_ _ _ _ _
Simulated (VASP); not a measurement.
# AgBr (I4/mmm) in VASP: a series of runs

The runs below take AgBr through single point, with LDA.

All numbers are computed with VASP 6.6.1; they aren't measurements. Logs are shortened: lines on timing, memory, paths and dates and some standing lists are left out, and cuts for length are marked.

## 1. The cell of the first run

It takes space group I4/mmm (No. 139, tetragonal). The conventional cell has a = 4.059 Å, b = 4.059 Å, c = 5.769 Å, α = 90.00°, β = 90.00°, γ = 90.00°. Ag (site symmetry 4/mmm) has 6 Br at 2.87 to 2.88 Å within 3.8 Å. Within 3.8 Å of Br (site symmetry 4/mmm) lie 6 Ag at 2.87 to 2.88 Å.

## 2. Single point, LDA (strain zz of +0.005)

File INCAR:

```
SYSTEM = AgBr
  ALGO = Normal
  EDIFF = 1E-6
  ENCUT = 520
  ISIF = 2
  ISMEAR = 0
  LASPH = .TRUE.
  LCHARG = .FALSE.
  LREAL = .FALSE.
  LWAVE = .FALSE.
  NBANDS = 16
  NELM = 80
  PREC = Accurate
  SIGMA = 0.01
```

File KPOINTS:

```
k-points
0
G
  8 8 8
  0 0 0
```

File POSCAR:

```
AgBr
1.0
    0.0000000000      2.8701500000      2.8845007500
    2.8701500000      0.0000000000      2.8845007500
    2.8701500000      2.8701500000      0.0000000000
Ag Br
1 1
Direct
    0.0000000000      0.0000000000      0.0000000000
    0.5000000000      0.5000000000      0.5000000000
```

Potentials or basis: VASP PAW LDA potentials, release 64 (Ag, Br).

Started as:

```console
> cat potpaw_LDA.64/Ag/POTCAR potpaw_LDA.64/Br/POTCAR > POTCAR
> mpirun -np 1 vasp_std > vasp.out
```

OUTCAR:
_ _ _ _ _

▸ WORK INSTRUCTION
Could you retype exactly the lines from the first one of the records through the line containing "## 1. The cell of the first run", both included, and nothing more?

▸ ANSWER BOX
Simulated (VASP); not a measurement.
# AgBr (I4/mmm) in VASP: a series of runs

The runs below take AgBr through single point, with LDA.

All numbers are computed with VASP 6.6.1; they aren't measurements. Logs are shortened: lines on timing, memory, paths and dates and some standing lists are left out, and cuts for length are marked.

## 1. The cell of the first run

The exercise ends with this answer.